- _Activity_
Below are some records. Print exactly the lines between the one holding "type) under strain**" and the one holding "CsCl (CsCl type), relaxed", inclusive, and nothing else.

- _Records provided_
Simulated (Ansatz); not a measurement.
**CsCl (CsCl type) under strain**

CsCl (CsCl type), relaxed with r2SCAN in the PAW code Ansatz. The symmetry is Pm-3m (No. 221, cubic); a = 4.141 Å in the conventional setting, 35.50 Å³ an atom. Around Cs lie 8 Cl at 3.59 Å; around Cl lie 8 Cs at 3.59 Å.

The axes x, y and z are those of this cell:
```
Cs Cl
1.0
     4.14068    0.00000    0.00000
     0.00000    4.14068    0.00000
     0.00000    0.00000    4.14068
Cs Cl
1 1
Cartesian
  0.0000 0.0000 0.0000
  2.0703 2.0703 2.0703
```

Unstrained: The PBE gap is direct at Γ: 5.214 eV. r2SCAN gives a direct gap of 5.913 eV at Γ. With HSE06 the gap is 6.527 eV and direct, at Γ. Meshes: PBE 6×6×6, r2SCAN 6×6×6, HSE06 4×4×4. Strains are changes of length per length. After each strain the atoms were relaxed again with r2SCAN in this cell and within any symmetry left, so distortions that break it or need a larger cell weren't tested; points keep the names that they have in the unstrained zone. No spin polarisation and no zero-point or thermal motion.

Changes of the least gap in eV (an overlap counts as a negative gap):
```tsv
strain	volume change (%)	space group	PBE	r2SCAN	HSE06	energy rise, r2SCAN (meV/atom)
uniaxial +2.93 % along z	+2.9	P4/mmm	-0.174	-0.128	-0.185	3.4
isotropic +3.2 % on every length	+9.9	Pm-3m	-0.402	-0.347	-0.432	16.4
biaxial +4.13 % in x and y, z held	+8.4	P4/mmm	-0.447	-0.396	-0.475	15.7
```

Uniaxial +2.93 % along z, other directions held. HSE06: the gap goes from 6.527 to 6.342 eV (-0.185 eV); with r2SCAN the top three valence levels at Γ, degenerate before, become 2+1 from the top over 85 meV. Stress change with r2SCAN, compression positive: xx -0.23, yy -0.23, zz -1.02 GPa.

- _Response area_
**CsCl (CsCl type) under strain**

CsCl (CsCl type), relaxed with r2SCAN in the PAW code Ansatz. The symmetry is Pm-3m (No. 221, cubic); a = 4.141 Å in the conventional setting, 35.50 Å³ an atom. Around Cs lie 8 Cl at 3.59 Å; around Cl lie 8 Cs at 3.59 Å.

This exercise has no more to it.